### DATA FOR REVIEW
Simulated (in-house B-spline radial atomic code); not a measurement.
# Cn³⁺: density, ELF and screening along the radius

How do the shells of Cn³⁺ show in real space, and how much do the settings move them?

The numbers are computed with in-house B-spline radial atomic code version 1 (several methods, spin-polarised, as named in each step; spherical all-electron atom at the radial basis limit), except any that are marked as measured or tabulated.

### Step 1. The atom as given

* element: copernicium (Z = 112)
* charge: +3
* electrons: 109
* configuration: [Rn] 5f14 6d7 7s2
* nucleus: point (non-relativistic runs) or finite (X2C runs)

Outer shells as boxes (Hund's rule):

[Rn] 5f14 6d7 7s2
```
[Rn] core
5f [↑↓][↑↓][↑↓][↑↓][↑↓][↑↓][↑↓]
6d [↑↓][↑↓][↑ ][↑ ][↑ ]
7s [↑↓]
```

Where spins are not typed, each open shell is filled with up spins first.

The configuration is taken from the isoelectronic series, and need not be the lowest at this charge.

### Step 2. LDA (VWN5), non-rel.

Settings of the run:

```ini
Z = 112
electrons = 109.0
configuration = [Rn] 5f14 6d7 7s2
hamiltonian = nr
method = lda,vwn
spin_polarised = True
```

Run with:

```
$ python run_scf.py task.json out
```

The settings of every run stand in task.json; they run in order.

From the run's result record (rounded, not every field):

### REQUIRED ACTION
Each line from the first line of the listing through the line containing "The settings of" must be set down exactly; no other line belongs in the answer.

### RESPONSE BOX
Simulated (in-house B-spline radial atomic code); not a measurement.
# Cn³⁺: density, ELF and screening along the radius

How do the shells of Cn³⁺ show in real space, and how much do the settings move them?

The numbers are computed with in-house B-spline radial atomic code version 1 (several methods, spin-polarised, as named in each step; spherical all-electron atom at the radial basis limit), except any that are marked as measured or tabulated.

### Step 1. The atom as given

* element: copernicium (Z = 112)
* charge: +3
* electrons: 109
* configuration: [Rn] 5f14 6d7 7s2
* nucleus: point (non-relativistic runs) or finite (X2C runs)

Outer shells as boxes (Hund's rule):

[Rn] 5f14 6d7 7s2
```
[Rn] core
5f [↑↓][↑↓][↑↓][↑↓][↑↓][↑↓][↑↓]
6d [↑↓][↑↓][↑ ][↑ ][↑ ]
7s [↑↓]
```

Where spins are not typed, each open shell is filled with up spins first.

The configuration is taken from the isoelectronic series, and need not be the lowest at this charge.

### Step 2. LDA (VWN5), non-rel.

Settings of the run:

```ini
Z = 112
electrons = 109.0
configuration = [Rn] 5f14 6d7 7s2
hamiltonian = nr
method = lda,vwn
spin_polarised = True
```

Run with:

```
$ python run_scf.py task.json out
```

The settings of every run stand in task.json; they run in order.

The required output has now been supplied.